=== Section Start ===

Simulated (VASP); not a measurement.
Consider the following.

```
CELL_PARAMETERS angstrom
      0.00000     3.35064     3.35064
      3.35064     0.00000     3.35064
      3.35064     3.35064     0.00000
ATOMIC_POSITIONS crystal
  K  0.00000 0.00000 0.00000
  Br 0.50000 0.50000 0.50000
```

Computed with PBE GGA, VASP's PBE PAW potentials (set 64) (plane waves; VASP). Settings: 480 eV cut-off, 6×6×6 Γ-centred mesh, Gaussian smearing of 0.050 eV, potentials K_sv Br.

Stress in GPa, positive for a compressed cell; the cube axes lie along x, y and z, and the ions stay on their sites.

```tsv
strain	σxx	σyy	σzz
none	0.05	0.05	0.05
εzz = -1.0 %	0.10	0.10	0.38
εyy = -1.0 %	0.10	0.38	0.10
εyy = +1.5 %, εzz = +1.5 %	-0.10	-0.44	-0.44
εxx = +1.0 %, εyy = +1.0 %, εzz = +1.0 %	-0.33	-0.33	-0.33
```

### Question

=== Section End ===

» WORK TASK: Repeat all the lines above, keeping them exactly as they are.

» RESPONSE BOX:
Simulated (VASP); not a measurement.
Consider the following.

```
CELL_PARAMETERS angstrom
      0.00000     3.35064     3.35064
      3.35064     0.00000     3.35064
      3.35064     3.35064     0.00000
ATOMIC_POSITIONS crystal
  K  0.00000 0.00000 0.00000
  Br 0.50000 0.50000 0.50000
```

Computed with PBE GGA, VASP's PBE PAW potentials (set 64) (plane waves; VASP). Settings: 480 eV cut-off, 6×6×6 Γ-centred mesh, Gaussian smearing of 0.050 eV, potentials K_sv Br.

Stress in GPa, positive for a compressed cell; the cube axes lie along x, y and z, and the ions stay on their sites.

```tsv
strain	σxx	σyy	σzz
none	0.05	0.05	0.05
εzz = -1.0 %	0.10	0.10	0.38
εyy = -1.0 %	0.10	0.38	0.10
εyy = +1.5 %, εzz = +1.5 %	-0.10	-0.44	-0.44
εxx = +1.0 %, εyy = +1.0 %, εzz = +1.0 %	-0.33	-0.33	-0.33
```

### Question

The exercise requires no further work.